* Work item *
What the task needs is the data below, written out verbatim.

* Entries provided *
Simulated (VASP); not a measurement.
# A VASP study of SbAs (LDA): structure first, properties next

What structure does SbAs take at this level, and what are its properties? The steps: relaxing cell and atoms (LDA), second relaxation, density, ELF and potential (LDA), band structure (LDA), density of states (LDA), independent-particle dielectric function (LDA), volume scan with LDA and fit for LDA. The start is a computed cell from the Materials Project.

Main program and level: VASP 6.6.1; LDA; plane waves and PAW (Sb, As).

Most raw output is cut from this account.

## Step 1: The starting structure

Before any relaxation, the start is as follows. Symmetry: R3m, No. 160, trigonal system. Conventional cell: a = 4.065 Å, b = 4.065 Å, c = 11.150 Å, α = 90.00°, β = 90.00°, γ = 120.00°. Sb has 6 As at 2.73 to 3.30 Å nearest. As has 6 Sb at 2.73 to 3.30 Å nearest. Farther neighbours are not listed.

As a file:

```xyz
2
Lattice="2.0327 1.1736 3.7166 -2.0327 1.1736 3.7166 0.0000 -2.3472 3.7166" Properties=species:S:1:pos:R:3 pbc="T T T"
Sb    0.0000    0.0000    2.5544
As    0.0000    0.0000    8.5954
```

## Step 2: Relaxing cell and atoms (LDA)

* Answer space *
Simulated (VASP); not a measurement.
# A VASP study of SbAs (LDA): structure first, properties next

What structure does SbAs take at this level, and what are its properties? The steps: relaxing cell and atoms (LDA), second relaxation, density, ELF and potential (LDA), band structure (LDA), density of states (LDA), independent-particle dielectric function (LDA), volume scan with LDA and fit for LDA. The start is a computed cell from the Materials Project.

Main program and level: VASP 6.6.1; LDA; plane waves and PAW (Sb, As).

Most raw output is cut from this account.

## Step 1: The starting structure

Before any relaxation, the start is as follows. Symmetry: R3m, No. 160, trigonal system. Conventional cell: a = 4.065 Å, b = 4.065 Å, c = 11.150 Å, α = 90.00°, β = 90.00°, γ = 120.00°. Sb has 6 As at 2.73 to 3.30 Å nearest. As has 6 Sb at 2.73 to 3.30 Å nearest. Farther neighbours are not listed.

As a file:

```xyz
2
Lattice="2.0327 1.1736 3.7166 -2.0327 1.1736 3.7166 0.0000 -2.3472 3.7166" Properties=species:S:1:pos:R:3 pbc="T T T"
Sb    0.0000    0.0000    2.5544
As    0.0000    0.0000    8.5954
```

## Step 2: Relaxing cell and atoms (LDA)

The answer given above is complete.